# [REQUIREMENT]
For each line below, return an exact copy.

# [INFORMATION]
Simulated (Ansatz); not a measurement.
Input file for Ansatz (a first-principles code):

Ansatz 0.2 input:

# [PROBLEM SOLUTION]
Simulated (Ansatz); not a measurement.
Input file for Ansatz (a first-principles code):

Ansatz 0.2 input:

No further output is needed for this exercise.